The records need to be set down again exactly as they appear.

-=-=-=-=-

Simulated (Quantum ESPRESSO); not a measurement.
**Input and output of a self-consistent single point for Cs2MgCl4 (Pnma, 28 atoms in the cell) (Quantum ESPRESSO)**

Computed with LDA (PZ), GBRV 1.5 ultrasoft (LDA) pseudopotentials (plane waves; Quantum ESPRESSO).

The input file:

-=-=-=-=-

→ Result
Simulated (Quantum ESPRESSO); not a measurement.
**Input and output of a self-consistent single point for Cs2MgCl4 (Pnma, 28 atoms in the cell) (Quantum ESPRESSO)**

Computed with LDA (PZ), GBRV 1.5 ultrasoft (LDA) pseudopotentials (plane waves; Quantum ESPRESSO).

The input file:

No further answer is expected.